WORK REQUEST: An exact copy of every record is needed.

PROVIDED MATERIAL:
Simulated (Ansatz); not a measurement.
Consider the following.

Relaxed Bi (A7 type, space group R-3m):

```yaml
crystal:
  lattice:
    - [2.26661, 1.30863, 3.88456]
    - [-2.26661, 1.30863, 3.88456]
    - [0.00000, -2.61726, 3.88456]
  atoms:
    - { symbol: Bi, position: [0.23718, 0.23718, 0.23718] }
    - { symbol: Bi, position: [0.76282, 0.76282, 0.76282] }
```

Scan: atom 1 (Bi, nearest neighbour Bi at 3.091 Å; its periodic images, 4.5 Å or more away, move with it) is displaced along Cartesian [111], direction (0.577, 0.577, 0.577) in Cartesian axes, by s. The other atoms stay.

EXERCISE RESPONSE:
Simulated (Ansatz); not a measurement.
Consider the following.

Relaxed Bi (A7 type, space group R-3m):

```yaml
crystal:
  lattice:
    - [2.26661, 1.30863, 3.88456]
    - [-2.26661, 1.30863, 3.88456]
    - [0.00000, -2.61726, 3.88456]
  atoms:
    - { symbol: Bi, position: [0.23718, 0.23718, 0.23718] }
    - { symbol: Bi, position: [0.76282, 0.76282, 0.76282] }
```

Scan: atom 1 (Bi, nearest neighbour Bi at 3.091 Å; its periodic images, 4.5 Å or more away, move with it) is displaced along Cartesian [111], direction (0.577, 0.577, 0.577) in Cartesian axes, by s. The other atoms stay.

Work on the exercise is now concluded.